- [DATASET RECORDS]
★ ★ ★
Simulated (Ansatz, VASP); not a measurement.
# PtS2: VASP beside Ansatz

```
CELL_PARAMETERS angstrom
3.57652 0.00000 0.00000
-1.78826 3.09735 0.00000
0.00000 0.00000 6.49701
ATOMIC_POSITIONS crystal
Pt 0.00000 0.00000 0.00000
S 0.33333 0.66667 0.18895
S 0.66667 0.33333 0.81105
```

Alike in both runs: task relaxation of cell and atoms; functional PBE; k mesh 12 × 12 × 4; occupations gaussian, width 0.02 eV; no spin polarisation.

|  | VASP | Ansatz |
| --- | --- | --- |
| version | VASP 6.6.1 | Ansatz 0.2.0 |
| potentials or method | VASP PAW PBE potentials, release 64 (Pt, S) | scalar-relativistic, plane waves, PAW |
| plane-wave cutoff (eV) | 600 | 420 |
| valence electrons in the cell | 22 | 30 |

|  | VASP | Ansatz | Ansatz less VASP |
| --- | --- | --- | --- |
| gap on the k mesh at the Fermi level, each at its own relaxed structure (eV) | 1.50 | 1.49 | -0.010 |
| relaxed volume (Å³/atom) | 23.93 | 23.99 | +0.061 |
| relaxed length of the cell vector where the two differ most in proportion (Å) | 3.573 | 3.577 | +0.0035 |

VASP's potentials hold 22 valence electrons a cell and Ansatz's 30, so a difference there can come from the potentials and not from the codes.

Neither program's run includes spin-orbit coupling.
★ ★ ★

- [WORK INSTRUCTION] Every entry in the listing should be retyped exactly.

- [ANSWER BOX]
Simulated (Ansatz, VASP); not a measurement.
# PtS2: VASP beside Ansatz

```
CELL_PARAMETERS angstrom
3.57652 0.00000 0.00000
-1.78826 3.09735 0.00000
0.00000 0.00000 6.49701
ATOMIC_POSITIONS crystal
Pt 0.00000 0.00000 0.00000
S 0.33333 0.66667 0.18895
S 0.66667 0.33333 0.81105
```

Alike in both runs: task relaxation of cell and atoms; functional PBE; k mesh 12 × 12 × 4; occupations gaussian, width 0.02 eV; no spin polarisation.

|  | VASP | Ansatz |
| --- | --- | --- |
| version | VASP 6.6.1 | Ansatz 0.2.0 |
| potentials or method | VASP PAW PBE potentials, release 64 (Pt, S) | scalar-relativistic, plane waves, PAW |
| plane-wave cutoff (eV) | 600 | 420 |
| valence electrons in the cell | 22 | 30 |

|  | VASP | Ansatz | Ansatz less VASP |
| --- | --- | --- | --- |
| gap on the k mesh at the Fermi level, each at its own relaxed structure (eV) | 1.50 | 1.49 | -0.010 |
| relaxed volume (Å³/atom) | 23.93 | 23.99 | +0.061 |
| relaxed length of the cell vector where the two differ most in proportion (Å) | 3.573 | 3.577 | +0.0035 |

VASP's potentials hold 22 valence electrons a cell and Ansatz's 30, so a difference there can come from the potentials and not from the codes.

Neither program's run includes spin-orbit coupling.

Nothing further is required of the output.